--- Given entries Enclosed Below ---
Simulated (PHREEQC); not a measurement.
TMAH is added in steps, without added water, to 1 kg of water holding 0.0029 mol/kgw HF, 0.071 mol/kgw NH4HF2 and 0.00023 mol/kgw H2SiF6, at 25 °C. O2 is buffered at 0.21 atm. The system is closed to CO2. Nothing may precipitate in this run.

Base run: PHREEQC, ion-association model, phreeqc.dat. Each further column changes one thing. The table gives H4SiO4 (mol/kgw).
--- End of Enclosed Given entries ---

Please repeat the material exactly as it appears above.

** Written response **
Simulated (PHREEQC); not a measurement.
TMAH is added in steps, without added water, to 1 kg of water holding 0.0029 mol/kgw HF, 0.071 mol/kgw NH4HF2 and 0.00023 mol/kgw H2SiF6, at 25 °C. O2 is buffered at 0.21 atm. The system is closed to CO2. Nothing may precipitate in this run.

Base run: PHREEQC, ion-association model, phreeqc.dat. Each further column changes one thing. The table gives H4SiO4 (mol/kgw).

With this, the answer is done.